> [Work instruction] Each entry is to be output precisely as it appears.

> [Exercise data]
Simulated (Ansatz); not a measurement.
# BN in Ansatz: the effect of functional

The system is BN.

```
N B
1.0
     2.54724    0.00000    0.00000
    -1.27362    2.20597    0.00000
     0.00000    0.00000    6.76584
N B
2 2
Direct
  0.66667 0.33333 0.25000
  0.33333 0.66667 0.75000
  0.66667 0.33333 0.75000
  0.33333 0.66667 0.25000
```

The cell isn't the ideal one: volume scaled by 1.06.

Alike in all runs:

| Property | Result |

> [Expected answer]
Simulated (Ansatz); not a measurement.
# BN in Ansatz: the effect of functional

The system is BN.

```
N B
1.0
     2.54724    0.00000    0.00000
    -1.27362    2.20597    0.00000
     0.00000    0.00000    6.76584
N B
2 2
Direct
  0.66667 0.33333 0.25000
  0.33333 0.66667 0.75000
  0.66667 0.33333 0.75000
  0.33333 0.66667 0.25000
```

The cell isn't the ideal one: volume scaled by 1.06.

Alike in all runs:

| Property | Result |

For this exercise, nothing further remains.